• ASSIGNED TASK
Copy the listing below line for line, from its opening line to the one with "Spin–orbit coupling is", both included; stop there.

• EXTRACTED DATA
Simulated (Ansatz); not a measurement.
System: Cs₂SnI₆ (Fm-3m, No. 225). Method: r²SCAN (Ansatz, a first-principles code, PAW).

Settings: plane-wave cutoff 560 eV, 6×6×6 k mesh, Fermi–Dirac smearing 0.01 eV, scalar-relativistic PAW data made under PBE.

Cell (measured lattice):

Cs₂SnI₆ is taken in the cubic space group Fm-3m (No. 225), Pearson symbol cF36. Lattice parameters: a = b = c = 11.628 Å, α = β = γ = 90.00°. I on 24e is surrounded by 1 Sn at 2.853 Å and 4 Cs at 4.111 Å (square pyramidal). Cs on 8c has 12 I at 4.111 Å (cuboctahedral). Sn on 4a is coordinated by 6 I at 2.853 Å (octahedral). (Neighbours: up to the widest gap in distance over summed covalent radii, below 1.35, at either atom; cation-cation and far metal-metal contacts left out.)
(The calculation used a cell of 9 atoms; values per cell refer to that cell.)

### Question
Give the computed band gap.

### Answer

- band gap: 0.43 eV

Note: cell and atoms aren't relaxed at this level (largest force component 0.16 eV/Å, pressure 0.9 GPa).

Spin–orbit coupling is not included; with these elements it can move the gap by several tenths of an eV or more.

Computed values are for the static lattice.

• TASK OUTPUT
Simulated (Ansatz); not a measurement.
System: Cs₂SnI₆ (Fm-3m, No. 225). Method: r²SCAN (Ansatz, a first-principles code, PAW).

Settings: plane-wave cutoff 560 eV, 6×6×6 k mesh, Fermi–Dirac smearing 0.01 eV, scalar-relativistic PAW data made under PBE.

Cell (measured lattice):

Cs₂SnI₆ is taken in the cubic space group Fm-3m (No. 225), Pearson symbol cF36. Lattice parameters: a = b = c = 11.628 Å, α = β = γ = 90.00°. I on 24e is surrounded by 1 Sn at 2.853 Å and 4 Cs at 4.111 Å (square pyramidal). Cs on 8c has 12 I at 4.111 Å (cuboctahedral). Sn on 4a is coordinated by 6 I at 2.853 Å (octahedral). (Neighbours: up to the widest gap in distance over summed covalent radii, below 1.35, at either atom; cation-cation and far metal-metal contacts left out.)
(The calculation used a cell of 9 atoms; values per cell refer to that cell.)

### Question
Give the computed band gap.

### Answer

- band gap: 0.43 eV

Note: cell and atoms aren't relaxed at this level (largest force component 0.16 eV/Å, pressure 0.9 GPa).

Spin–orbit coupling is not included; with these elements it can move the gap by several tenths of an eV or more.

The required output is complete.